[RECORD SET Boundary: Start]

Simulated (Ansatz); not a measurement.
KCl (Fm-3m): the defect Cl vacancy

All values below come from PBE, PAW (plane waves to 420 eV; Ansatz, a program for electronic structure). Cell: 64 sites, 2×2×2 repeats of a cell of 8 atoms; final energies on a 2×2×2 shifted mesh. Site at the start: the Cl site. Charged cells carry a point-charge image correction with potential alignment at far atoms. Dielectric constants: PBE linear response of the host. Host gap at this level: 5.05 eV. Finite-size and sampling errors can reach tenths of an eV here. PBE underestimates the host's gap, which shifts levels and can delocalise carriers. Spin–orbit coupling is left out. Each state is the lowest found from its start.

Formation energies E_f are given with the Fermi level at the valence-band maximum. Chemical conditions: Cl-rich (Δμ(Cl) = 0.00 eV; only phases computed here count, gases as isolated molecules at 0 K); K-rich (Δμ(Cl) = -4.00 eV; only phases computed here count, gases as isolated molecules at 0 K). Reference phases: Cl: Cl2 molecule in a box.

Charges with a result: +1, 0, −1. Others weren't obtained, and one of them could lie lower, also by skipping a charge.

[RECORD SET Boundary: End]

Output all of the material exactly as written.

Simulated (Ansatz); not a measurement.
KCl (Fm-3m): the defect Cl vacancy

All values below come from PBE, PAW (plane waves to 420 eV; Ansatz, a program for electronic structure). Cell: 64 sites, 2×2×2 repeats of a cell of 8 atoms; final energies on a 2×2×2 shifted mesh. Site at the start: the Cl site. Charged cells carry a point-charge image correction with potential alignment at far atoms. Dielectric constants: PBE linear response of the host. Host gap at this level: 5.05 eV. Finite-size and sampling errors can reach tenths of an eV here. PBE underestimates the host's gap, which shifts levels and can delocalise carriers. Spin–orbit coupling is left out. Each state is the lowest found from its start.

Formation energies E_f are given with the Fermi level at the valence-band maximum. Chemical conditions: Cl-rich (Δμ(Cl) = 0.00 eV; only phases computed here count, gases as isolated molecules at 0 K); K-rich (Δμ(Cl) = -4.00 eV; only phases computed here count, gases as isolated molecules at 0 K). Reference phases: Cl: Cl2 molecule in a box.

Charges with a result: +1, 0, −1. Others weren't obtained, and one of them could lie lower, also by skipping a charge.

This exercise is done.